Work task
The expected response is the entire set of entries, copied exactly.

Data supplied
====================

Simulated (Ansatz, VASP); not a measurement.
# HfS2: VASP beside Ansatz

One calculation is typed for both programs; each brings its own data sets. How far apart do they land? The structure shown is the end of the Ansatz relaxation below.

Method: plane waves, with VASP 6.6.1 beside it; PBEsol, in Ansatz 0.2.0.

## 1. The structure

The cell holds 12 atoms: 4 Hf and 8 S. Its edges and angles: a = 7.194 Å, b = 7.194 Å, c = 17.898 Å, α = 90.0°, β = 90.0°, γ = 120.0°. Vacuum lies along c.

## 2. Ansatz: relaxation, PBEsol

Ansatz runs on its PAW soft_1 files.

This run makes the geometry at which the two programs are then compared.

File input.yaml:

====================

Answer space
Simulated (Ansatz, VASP); not a measurement.
# HfS2: VASP beside Ansatz

One calculation is typed for both programs; each brings its own data sets. How far apart do they land? The structure shown is the end of the Ansatz relaxation below.

Method: plane waves, with VASP 6.6.1 beside it; PBEsol, in Ansatz 0.2.0.

## 1. The structure

The cell holds 12 atoms: 4 Hf and 8 S. Its edges and angles: a = 7.194 Å, b = 7.194 Å, c = 17.898 Å, α = 90.0°, β = 90.0°, γ = 120.0°. Vacuum lies along c.

## 2. Ansatz: relaxation, PBEsol

Ansatz runs on its PAW soft_1 files.

This run makes the geometry at which the two programs are then compared.

File input.yaml:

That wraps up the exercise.